• • • • • • •
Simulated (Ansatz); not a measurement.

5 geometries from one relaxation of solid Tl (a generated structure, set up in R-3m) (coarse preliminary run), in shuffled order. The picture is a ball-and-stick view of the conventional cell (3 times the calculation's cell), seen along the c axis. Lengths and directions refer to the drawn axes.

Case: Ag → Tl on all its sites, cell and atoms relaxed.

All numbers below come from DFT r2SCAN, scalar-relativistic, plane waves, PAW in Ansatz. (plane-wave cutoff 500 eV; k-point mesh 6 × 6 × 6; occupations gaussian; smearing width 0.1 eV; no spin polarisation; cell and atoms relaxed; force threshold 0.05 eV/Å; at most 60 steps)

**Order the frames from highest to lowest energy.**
• • • • • • •

WORK TASK: Set down every entry exactly as given.

WORKED SOLUTION:
Simulated (Ansatz); not a measurement.

5 geometries from one relaxation of solid Tl (a generated structure, set up in R-3m) (coarse preliminary run), in shuffled order. The picture is a ball-and-stick view of the conventional cell (3 times the calculation's cell), seen along the c axis. Lengths and directions refer to the drawn axes.

Case: Ag → Tl on all its sites, cell and atoms relaxed.

All numbers below come from DFT r2SCAN, scalar-relativistic, plane waves, PAW in Ansatz. (plane-wave cutoff 500 eV; k-point mesh 6 × 6 × 6; occupations gaussian; smearing width 0.1 eV; no spin polarisation; cell and atoms relaxed; force threshold 0.05 eV/Å; at most 60 steps)

**Order the frames from highest to lowest energy.**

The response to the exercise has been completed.